Work request ▸ Print out all the records, word for word.

Dataset ▸
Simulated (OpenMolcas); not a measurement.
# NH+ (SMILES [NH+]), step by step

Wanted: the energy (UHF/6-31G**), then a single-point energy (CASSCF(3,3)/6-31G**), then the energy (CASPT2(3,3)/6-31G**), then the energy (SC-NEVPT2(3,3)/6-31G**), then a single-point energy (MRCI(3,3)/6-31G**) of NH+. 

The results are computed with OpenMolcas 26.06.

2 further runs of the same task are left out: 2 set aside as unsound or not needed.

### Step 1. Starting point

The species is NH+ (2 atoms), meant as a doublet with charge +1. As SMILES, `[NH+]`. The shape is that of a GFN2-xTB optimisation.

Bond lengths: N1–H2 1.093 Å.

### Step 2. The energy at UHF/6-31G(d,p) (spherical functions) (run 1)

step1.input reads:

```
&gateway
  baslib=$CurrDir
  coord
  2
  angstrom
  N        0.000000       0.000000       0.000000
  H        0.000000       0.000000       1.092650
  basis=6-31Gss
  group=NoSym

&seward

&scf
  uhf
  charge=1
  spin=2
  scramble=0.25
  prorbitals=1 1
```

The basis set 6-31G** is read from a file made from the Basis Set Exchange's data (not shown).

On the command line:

Expected answer ▸
Simulated (OpenMolcas); not a measurement.
# NH+ (SMILES [NH+]), step by step

Wanted: the energy (UHF/6-31G**), then a single-point energy (CASSCF(3,3)/6-31G**), then the energy (CASPT2(3,3)/6-31G**), then the energy (SC-NEVPT2(3,3)/6-31G**), then a single-point energy (MRCI(3,3)/6-31G**) of NH+. 

The results are computed with OpenMolcas 26.06.

2 further runs of the same task are left out: 2 set aside as unsound or not needed.

### Step 1. Starting point

The species is NH+ (2 atoms), meant as a doublet with charge +1. As SMILES, `[NH+]`. The shape is that of a GFN2-xTB optimisation.

Bond lengths: N1–H2 1.093 Å.

### Step 2. The energy at UHF/6-31G(d,p) (spherical functions) (run 1)

step1.input reads:

```
&gateway
  baslib=$CurrDir
  coord
  2
  angstrom
  N        0.000000       0.000000       0.000000
  H        0.000000       0.000000       1.092650
  basis=6-31Gss
  group=NoSym

&seward

&scf
  uhf
  charge=1
  spin=2
  scramble=0.25
  prorbitals=1 1
```

The basis set 6-31G** is read from a file made from the Basis Set Exchange's data (not shown).

On the command line:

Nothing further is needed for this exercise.